****************
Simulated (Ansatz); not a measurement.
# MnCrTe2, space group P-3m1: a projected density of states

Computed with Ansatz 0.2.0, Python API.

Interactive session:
****************

§ **Work item**: The required answer is the exact run of lines above starting at the line with "# MnCrTe2, space" and ending at the line with "Computed with Ansatz 0.2.0, Python API.", with both ends present.

§ **Exercise result**:
# MnCrTe2, space group P-3m1: a projected density of states

Computed with Ansatz 0.2.0, Python API.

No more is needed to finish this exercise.